# [Dataset content]
◆ ◆ ◆ ◆

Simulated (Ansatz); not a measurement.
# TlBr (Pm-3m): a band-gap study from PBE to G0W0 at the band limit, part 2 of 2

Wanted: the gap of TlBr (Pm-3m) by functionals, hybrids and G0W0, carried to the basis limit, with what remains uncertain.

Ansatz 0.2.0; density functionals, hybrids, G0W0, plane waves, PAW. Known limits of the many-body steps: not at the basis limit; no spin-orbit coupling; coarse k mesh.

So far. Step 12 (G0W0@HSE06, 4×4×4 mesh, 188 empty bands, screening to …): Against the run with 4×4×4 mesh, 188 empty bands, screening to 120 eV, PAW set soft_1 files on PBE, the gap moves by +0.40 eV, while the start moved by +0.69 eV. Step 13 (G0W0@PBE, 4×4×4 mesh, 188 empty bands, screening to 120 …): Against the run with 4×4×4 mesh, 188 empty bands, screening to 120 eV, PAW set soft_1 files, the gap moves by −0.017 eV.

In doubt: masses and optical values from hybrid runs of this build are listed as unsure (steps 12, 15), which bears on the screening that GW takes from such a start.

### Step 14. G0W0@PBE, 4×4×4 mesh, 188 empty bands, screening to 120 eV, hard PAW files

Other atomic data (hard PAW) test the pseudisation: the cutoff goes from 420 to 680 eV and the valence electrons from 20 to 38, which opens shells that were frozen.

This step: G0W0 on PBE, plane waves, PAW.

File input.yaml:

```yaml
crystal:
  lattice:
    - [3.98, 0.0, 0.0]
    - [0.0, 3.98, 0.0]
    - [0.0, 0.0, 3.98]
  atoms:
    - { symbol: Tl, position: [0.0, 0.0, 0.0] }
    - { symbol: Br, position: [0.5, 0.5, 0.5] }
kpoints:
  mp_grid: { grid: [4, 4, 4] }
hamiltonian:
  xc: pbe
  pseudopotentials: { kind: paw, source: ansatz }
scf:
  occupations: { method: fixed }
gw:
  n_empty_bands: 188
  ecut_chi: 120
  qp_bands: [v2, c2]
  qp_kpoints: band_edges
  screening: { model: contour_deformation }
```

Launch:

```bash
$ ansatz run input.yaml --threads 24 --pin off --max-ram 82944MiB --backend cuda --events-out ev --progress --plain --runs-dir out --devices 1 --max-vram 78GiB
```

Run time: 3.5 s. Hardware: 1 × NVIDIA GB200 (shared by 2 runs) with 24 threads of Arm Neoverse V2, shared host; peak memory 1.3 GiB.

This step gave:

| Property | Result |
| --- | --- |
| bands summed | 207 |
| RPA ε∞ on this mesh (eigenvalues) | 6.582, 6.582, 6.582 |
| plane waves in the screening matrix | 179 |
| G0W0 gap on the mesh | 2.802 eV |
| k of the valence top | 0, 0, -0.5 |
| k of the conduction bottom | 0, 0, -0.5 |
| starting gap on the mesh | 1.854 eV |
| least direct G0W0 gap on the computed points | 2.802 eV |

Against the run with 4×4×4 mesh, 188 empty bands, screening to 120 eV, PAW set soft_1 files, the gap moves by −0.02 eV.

◆ ◆ ◆ ◆

# [Assignment]
Word for word, restate the lines of the listing above starting at the line with "In doubt: masses" and ending at the line with "### Step 14.", and nothing outside them.

# [Task response]
In doubt: masses and optical values from hybrid runs of this build are listed as unsure (steps 12, 15), which bears on the screening that GW takes from such a start.

### Step 14. G0W0@PBE, 4×4×4 mesh, 188 empty bands, screening to 120 eV, hard PAW files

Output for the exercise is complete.